**WORK ORDER:**
Word for word, the listing below should be printed again.

**INFORMATION SUPPLIED:**
[Start of section]

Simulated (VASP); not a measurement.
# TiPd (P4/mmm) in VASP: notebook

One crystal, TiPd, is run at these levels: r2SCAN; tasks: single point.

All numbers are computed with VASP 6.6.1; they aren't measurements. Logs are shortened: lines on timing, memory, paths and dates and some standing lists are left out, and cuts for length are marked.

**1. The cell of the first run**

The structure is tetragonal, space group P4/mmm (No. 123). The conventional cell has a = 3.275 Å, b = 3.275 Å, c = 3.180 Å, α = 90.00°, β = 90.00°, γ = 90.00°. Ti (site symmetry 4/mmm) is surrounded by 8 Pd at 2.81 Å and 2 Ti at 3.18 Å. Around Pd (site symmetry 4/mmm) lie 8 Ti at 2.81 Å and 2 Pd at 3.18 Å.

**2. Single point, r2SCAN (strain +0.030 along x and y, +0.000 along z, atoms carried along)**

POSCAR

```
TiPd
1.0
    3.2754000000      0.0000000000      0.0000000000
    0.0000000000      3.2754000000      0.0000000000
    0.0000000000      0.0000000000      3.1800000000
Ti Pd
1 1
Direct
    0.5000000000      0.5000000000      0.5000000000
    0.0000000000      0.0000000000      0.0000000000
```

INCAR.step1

[End of section]

**RESPONSE AREA:**
Simulated (VASP); not a measurement.
# TiPd (P4/mmm) in VASP: notebook

One crystal, TiPd, is run at these levels: r2SCAN; tasks: single point.

All numbers are computed with VASP 6.6.1; they aren't measurements. Logs are shortened: lines on timing, memory, paths and dates and some standing lists are left out, and cuts for length are marked.

**1. The cell of the first run**

The structure is tetragonal, space group P4/mmm (No. 123). The conventional cell has a = 3.275 Å, b = 3.275 Å, c = 3.180 Å, α = 90.00°, β = 90.00°, γ = 90.00°. Ti (site symmetry 4/mmm) is surrounded by 8 Pd at 2.81 Å and 2 Ti at 3.18 Å. Around Pd (site symmetry 4/mmm) lie 8 Ti at 2.81 Å and 2 Pd at 3.18 Å.

**2. Single point, r2SCAN (strain +0.030 along x and y, +0.000 along z, atoms carried along)**

POSCAR

```
TiPd
1.0
    3.2754000000      0.0000000000      0.0000000000
    0.0000000000      3.2754000000      0.0000000000
    0.0000000000      0.0000000000      3.1800000000
Ti Pd
1 1
Direct
    0.5000000000      0.5000000000      0.5000000000
    0.0000000000      0.0000000000      0.0000000000
```

INCAR.step1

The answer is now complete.